=======

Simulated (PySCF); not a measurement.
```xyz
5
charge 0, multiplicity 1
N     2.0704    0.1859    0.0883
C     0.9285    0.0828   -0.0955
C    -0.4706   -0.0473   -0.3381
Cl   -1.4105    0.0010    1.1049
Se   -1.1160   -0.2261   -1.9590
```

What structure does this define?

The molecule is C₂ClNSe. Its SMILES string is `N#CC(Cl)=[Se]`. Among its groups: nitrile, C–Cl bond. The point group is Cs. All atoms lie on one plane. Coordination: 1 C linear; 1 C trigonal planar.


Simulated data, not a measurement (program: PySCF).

=======

Work request
What you give back must match the material word for word.

Solution
Simulated (PySCF); not a measurement.
```xyz
5
charge 0, multiplicity 1
N     2.0704    0.1859    0.0883
C     0.9285    0.0828   -0.0955
C    -0.4706   -0.0473   -0.3381
Cl   -1.4105    0.0010    1.1049
Se   -1.1160   -0.2261   -1.9590
```

What structure does this define?

The molecule is C₂ClNSe. Its SMILES string is `N#CC(Cl)=[Se]`. Among its groups: nitrile, C–Cl bond. The point group is Cs. All atoms lie on one plane. Coordination: 1 C linear; 1 C trigonal planar.


Simulated data, not a measurement (program: PySCF).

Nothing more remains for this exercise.